Information provided:
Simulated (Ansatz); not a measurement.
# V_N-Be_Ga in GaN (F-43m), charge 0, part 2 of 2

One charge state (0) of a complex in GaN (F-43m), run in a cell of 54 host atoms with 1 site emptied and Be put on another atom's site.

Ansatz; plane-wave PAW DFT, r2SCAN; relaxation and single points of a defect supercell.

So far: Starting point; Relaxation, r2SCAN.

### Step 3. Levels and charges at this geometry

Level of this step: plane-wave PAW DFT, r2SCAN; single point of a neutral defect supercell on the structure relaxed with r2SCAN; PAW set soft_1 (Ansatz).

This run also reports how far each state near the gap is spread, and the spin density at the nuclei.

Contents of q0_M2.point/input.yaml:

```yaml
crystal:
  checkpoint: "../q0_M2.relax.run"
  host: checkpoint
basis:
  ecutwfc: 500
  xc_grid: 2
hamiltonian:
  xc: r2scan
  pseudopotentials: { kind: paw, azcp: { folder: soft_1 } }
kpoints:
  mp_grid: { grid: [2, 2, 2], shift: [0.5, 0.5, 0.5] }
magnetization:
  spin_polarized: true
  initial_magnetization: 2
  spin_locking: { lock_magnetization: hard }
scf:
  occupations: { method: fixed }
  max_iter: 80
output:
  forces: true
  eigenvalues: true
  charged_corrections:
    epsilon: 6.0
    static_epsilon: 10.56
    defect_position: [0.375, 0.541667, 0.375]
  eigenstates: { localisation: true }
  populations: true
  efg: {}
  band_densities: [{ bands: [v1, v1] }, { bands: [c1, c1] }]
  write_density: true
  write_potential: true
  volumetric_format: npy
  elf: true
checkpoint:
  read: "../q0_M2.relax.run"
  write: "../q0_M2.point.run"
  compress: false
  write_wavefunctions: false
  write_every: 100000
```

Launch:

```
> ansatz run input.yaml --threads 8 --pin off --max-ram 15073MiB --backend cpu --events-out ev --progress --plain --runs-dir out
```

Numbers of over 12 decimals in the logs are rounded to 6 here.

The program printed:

Assignment: Your answer must be the lines from the first line of the records through the line containing "One charge state", copied exactly.

Exercise response:
Simulated (Ansatz); not a measurement.
# V_N-Be_Ga in GaN (F-43m), charge 0, part 2 of 2

One charge state (0) of a complex in GaN (F-43m), run in a cell of 54 host atoms with 1 site emptied and Be put on another atom's site.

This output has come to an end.